━━━ Data

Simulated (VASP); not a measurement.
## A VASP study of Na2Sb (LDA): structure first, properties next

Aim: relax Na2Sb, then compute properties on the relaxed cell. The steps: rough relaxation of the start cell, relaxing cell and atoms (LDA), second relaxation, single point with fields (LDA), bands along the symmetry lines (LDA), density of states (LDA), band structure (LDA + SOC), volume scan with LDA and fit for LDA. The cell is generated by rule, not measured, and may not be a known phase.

━━━━━━

• [Activity] For every entry in the records above, write an exact copy.

• [Exercise result]
Simulated (VASP); not a measurement.
## A VASP study of Na2Sb (LDA): structure first, properties next

Aim: relax Na2Sb, then compute properties on the relaxed cell. The steps: rough relaxation of the start cell, relaxing cell and atoms (LDA), second relaxation, single point with fields (LDA), bands along the symmetry lines (LDA), density of states (LDA), band structure (LDA + SOC), volume scan with LDA and fit for LDA. The cell is generated by rule, not measured, and may not be a known phase.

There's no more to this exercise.